─── Data extract ───
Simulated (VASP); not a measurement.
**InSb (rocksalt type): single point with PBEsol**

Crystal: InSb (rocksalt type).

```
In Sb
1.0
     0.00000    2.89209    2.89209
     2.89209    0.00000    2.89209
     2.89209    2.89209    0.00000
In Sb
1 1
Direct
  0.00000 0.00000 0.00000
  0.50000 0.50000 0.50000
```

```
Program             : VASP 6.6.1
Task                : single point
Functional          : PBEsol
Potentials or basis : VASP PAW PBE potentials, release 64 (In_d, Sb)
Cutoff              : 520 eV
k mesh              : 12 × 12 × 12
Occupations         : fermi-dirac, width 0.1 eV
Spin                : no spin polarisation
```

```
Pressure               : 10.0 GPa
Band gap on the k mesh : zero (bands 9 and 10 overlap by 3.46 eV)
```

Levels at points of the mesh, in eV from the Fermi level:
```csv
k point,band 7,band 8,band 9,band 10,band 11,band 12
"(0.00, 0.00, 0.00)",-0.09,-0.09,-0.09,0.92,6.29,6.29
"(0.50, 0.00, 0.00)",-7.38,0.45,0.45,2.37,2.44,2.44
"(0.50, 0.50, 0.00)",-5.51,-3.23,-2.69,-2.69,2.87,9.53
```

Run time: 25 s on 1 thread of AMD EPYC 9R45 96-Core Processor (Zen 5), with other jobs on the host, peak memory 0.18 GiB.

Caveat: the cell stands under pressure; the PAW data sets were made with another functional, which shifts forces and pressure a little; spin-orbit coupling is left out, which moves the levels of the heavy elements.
───

§ Task item
Please transcribe the data exactly from its first line. End with the line that contains "Run time: 25".

§ Task output
Simulated (VASP); not a measurement.
**InSb (rocksalt type): single point with PBEsol**

Crystal: InSb (rocksalt type).

```
In Sb
1.0
     0.00000    2.89209    2.89209
     2.89209    0.00000    2.89209
     2.89209    2.89209    0.00000
In Sb
1 1
Direct
  0.00000 0.00000 0.00000
  0.50000 0.50000 0.50000
```

```
Program             : VASP 6.6.1
Task                : single point
Functional          : PBEsol
Potentials or basis : VASP PAW PBE potentials, release 64 (In_d, Sb)
Cutoff              : 520 eV
k mesh              : 12 × 12 × 12
Occupations         : fermi-dirac, width 0.1 eV
Spin                : no spin polarisation
```

```
Pressure               : 10.0 GPa
Band gap on the k mesh : zero (bands 9 and 10 overlap by 3.46 eV)
```

Levels at points of the mesh, in eV from the Fermi level:
```csv
k point,band 7,band 8,band 9,band 10,band 11,band 12
"(0.00, 0.00, 0.00)",-0.09,-0.09,-0.09,0.92,6.29,6.29
"(0.50, 0.00, 0.00)",-7.38,0.45,0.45,2.37,2.44,2.44
"(0.50, 0.50, 0.00)",-5.51,-3.23,-2.69,-2.69,2.87,9.53
```

Run time: 25 s on 1 thread of AMD EPYC 9R45 96-Core Processor (Zen 5), with other jobs on the host, peak memory 0.18 GiB.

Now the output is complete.